## STORED DATA

-------------------------

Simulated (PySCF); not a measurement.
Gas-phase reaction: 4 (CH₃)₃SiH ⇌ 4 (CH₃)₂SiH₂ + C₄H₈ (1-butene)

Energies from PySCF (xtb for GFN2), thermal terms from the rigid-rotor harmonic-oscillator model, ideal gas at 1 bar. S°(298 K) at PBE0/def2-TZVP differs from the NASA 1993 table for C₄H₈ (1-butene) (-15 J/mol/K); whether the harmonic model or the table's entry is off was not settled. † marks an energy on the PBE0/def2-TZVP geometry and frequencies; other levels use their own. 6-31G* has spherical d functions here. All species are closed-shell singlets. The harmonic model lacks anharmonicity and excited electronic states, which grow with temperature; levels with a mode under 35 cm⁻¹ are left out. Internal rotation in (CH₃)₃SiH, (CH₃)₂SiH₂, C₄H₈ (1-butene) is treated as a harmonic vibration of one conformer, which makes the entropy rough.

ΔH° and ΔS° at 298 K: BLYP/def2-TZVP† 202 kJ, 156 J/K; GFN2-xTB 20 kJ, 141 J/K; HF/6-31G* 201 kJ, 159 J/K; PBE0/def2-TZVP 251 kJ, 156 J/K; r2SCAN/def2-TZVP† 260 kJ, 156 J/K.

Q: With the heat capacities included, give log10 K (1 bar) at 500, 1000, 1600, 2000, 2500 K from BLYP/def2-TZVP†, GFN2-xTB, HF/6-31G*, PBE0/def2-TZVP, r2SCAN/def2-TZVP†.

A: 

-------------------------

## ASSIGNED TASK
Would you restate, word for word, every line of the listing from its first line through the line with "Gas-phase reaction: 4"?

## TASK OUTPUT
Simulated (PySCF); not a measurement.
Gas-phase reaction: 4 (CH₃)₃SiH ⇌ 4 (CH₃)₂SiH₂ + C₄H₈ (1-butene)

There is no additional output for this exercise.